## Task item
Reproduce the records exactly.

## Data supplied
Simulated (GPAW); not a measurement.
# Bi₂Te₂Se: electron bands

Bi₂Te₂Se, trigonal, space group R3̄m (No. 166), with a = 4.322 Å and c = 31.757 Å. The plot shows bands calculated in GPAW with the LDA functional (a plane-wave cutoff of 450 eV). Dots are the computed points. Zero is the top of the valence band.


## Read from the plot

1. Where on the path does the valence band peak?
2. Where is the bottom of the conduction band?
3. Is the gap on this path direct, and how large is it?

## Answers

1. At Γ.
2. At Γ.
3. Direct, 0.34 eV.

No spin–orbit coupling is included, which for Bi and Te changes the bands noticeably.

## Exercise response
Simulated (GPAW); not a measurement.
# Bi₂Te₂Se: electron bands

Bi₂Te₂Se, trigonal, space group R3̄m (No. 166), with a = 4.322 Å and c = 31.757 Å. The plot shows bands calculated in GPAW with the LDA functional (a plane-wave cutoff of 450 eV). Dots are the computed points. Zero is the top of the valence band.


## Read from the plot

1. Where on the path does the valence band peak?
2. Where is the bottom of the conduction band?
3. Is the gap on this path direct, and how large is it?

## Answers

1. At Γ.
2. At Γ.
3. Direct, 0.34 eV.

No spin–orbit coupling is included, which for Bi and Te changes the bands noticeably.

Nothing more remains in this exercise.